→ Data for review
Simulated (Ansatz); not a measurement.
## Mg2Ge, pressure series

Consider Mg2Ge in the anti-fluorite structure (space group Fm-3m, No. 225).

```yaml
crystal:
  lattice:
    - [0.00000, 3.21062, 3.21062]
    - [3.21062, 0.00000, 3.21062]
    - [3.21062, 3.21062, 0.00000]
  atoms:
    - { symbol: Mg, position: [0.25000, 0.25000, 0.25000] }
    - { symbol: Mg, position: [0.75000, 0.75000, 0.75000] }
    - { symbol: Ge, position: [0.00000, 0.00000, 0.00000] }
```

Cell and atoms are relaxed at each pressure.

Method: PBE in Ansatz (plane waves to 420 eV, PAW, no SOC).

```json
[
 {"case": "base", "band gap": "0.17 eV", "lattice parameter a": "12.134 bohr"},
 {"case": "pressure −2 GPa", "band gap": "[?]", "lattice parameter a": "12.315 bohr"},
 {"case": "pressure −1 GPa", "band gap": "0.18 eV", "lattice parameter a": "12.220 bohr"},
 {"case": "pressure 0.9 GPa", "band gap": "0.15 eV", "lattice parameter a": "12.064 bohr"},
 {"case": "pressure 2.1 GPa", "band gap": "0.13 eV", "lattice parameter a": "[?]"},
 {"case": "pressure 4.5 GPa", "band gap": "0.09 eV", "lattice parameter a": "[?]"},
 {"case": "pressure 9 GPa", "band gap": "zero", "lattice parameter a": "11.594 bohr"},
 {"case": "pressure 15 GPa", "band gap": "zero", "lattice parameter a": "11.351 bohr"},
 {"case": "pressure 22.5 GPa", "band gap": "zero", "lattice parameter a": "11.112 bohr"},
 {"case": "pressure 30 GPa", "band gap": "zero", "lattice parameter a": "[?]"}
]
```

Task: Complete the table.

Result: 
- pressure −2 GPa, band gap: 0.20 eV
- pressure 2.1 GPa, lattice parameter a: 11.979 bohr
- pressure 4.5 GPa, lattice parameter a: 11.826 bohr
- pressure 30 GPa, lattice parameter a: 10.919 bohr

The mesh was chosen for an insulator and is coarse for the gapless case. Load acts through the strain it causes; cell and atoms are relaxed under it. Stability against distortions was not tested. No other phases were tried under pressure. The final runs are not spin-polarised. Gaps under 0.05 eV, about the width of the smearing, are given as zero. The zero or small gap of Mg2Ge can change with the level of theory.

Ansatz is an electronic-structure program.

→ Exercise
Only one stretch of the entries above is wanted: the lines from the one containing "- pressure 4.5" through the one containing "- pressure 30". Please reproduce it exactly.

→ Task result
- pressure 4.5 GPa, lattice parameter a: 11.826 bohr
- pressure 30 GPa, lattice parameter a: 10.919 bohr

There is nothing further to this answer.